### Excerpted records
============================================================

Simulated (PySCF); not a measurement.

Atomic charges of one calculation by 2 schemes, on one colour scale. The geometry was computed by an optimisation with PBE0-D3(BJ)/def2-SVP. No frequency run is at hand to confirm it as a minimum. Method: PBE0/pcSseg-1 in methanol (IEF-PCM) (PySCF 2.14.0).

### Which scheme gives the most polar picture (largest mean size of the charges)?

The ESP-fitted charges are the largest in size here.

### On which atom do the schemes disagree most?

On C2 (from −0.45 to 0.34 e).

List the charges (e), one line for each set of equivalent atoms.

============================================================

### Activity
Nothing is to be left out. Repeat the whole listing exactly.

### Task response
Simulated (PySCF); not a measurement.

Atomic charges of one calculation by 2 schemes, on one colour scale. The geometry was computed by an optimisation with PBE0-D3(BJ)/def2-SVP. No frequency run is at hand to confirm it as a minimum. Method: PBE0/pcSseg-1 in methanol (IEF-PCM) (PySCF 2.14.0).

### Which scheme gives the most polar picture (largest mean size of the charges)?

The ESP-fitted charges are the largest in size here.

### On which atom do the schemes disagree most?

On C2 (from −0.45 to 0.34 e).

List the charges (e), one line for each set of equivalent atoms.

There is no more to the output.